Requirement - Output nothing but the lines from the first line of the entries to the line with "[Logs and program", inclusive, exactly as they read.

Dataset extract -
● ● ●
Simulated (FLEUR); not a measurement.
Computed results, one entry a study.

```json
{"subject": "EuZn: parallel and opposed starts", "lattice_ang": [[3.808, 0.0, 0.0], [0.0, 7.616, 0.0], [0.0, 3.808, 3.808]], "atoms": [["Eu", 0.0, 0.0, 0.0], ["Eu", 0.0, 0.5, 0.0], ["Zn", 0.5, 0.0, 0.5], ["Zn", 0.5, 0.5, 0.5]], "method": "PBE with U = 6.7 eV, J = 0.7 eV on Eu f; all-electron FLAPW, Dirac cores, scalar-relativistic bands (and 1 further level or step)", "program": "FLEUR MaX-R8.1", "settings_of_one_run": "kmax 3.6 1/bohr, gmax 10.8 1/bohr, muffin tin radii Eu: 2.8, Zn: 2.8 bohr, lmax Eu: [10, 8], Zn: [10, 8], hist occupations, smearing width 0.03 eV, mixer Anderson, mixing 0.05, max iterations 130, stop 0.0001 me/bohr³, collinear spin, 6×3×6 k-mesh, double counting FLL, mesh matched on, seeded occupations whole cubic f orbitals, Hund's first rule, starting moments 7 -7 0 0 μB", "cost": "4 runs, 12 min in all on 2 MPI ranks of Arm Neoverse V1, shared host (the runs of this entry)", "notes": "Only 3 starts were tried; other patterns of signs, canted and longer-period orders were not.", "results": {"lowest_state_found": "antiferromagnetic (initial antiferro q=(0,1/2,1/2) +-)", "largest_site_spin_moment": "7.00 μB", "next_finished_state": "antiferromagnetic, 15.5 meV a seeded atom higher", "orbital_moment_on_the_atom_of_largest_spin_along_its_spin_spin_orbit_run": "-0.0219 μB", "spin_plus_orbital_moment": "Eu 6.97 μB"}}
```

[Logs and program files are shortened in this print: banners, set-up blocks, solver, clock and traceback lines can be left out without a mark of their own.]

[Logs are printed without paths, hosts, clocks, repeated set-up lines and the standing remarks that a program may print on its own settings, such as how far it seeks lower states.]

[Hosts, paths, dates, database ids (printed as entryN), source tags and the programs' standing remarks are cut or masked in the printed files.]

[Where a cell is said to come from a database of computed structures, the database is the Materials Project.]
● ● ●

Exercise answer -
Simulated (FLEUR); not a measurement.
Computed results, one entry a study.

```json
{"subject": "EuZn: parallel and opposed starts", "lattice_ang": [[3.808, 0.0, 0.0], [0.0, 7.616, 0.0], [0.0, 3.808, 3.808]], "atoms": [["Eu", 0.0, 0.0, 0.0], ["Eu", 0.0, 0.5, 0.0], ["Zn", 0.5, 0.0, 0.5], ["Zn", 0.5, 0.5, 0.5]], "method": "PBE with U = 6.7 eV, J = 0.7 eV on Eu f; all-electron FLAPW, Dirac cores, scalar-relativistic bands (and 1 further level or step)", "program": "FLEUR MaX-R8.1", "settings_of_one_run": "kmax 3.6 1/bohr, gmax 10.8 1/bohr, muffin tin radii Eu: 2.8, Zn: 2.8 bohr, lmax Eu: [10, 8], Zn: [10, 8], hist occupations, smearing width 0.03 eV, mixer Anderson, mixing 0.05, max iterations 130, stop 0.0001 me/bohr³, collinear spin, 6×3×6 k-mesh, double counting FLL, mesh matched on, seeded occupations whole cubic f orbitals, Hund's first rule, starting moments 7 -7 0 0 μB", "cost": "4 runs, 12 min in all on 2 MPI ranks of Arm Neoverse V1, shared host (the runs of this entry)", "notes": "Only 3 starts were tried; other patterns of signs, canted and longer-period orders were not.", "results": {"lowest_state_found": "antiferromagnetic (initial antiferro q=(0,1/2,1/2) +-)", "largest_site_spin_moment": "7.00 μB", "next_finished_state": "antiferromagnetic, 15.5 meV a seeded atom higher", "orbital_moment_on_the_atom_of_largest_spin_along_its_spin_spin_orbit_run": "-0.0219 μB", "spin_plus_orbital_moment": "Eu 6.97 μB"}}
```

[Logs and program files are shortened in this print: banners, set-up blocks, solver, clock and traceback lines can be left out without a mark of their own.]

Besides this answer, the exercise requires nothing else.